**Data under study:**
>>>>

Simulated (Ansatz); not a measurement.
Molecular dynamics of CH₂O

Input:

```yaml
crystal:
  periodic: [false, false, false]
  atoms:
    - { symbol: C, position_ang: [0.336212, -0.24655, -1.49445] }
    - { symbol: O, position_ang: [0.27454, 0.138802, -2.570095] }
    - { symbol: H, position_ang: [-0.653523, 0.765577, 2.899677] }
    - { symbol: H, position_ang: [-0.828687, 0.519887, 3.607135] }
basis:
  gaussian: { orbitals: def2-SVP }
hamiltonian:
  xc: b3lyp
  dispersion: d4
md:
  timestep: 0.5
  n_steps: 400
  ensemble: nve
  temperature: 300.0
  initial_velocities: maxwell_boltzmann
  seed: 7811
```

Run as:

<<<<

**Work order:**
All of the data above needs to be set down again exactly. Include every line.

**Written response:**
Simulated (Ansatz); not a measurement.
Molecular dynamics of CH₂O

Input:

```yaml
crystal:
  periodic: [false, false, false]
  atoms:
    - { symbol: C, position_ang: [0.336212, -0.24655, -1.49445] }
    - { symbol: O, position_ang: [0.27454, 0.138802, -2.570095] }
    - { symbol: H, position_ang: [-0.653523, 0.765577, 2.899677] }
    - { symbol: H, position_ang: [-0.828687, 0.519887, 3.607135] }
basis:
  gaussian: { orbitals: def2-SVP }
hamiltonian:
  xc: b3lyp
  dispersion: d4
md:
  timestep: 0.5
  n_steps: 400
  ensemble: nve
  temperature: 300.0
  initial_velocities: maxwell_boltzmann
  seed: 7811
```

Run as:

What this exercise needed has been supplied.